Below are the records; output them exactly from the first line through the line with "Question: Describe its rings.", stopping there.

--------------------------------

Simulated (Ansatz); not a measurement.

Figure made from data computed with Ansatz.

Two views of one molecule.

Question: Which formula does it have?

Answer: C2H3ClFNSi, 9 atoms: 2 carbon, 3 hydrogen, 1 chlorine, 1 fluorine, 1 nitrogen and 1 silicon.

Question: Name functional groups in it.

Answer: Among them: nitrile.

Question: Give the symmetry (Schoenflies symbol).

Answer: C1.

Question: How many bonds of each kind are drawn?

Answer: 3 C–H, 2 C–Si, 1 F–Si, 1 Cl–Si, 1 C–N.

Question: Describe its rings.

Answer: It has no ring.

--------------------------------

EXERCISE ANSWER:
Simulated (Ansatz); not a measurement.

Figure made from data computed with Ansatz.

Two views of one molecule.

Question: Which formula does it have?

Answer: C2H3ClFNSi, 9 atoms: 2 carbon, 3 hydrogen, 1 chlorine, 1 fluorine, 1 nitrogen and 1 silicon.

Question: Name functional groups in it.

Answer: Among them: nitrile.

Question: Give the symmetry (Schoenflies symbol).

Answer: C1.

Question: How many bonds of each kind are drawn?

Answer: 3 C–H, 2 C–Si, 1 F–Si, 1 Cl–Si, 1 C–N.

Question: Describe its rings.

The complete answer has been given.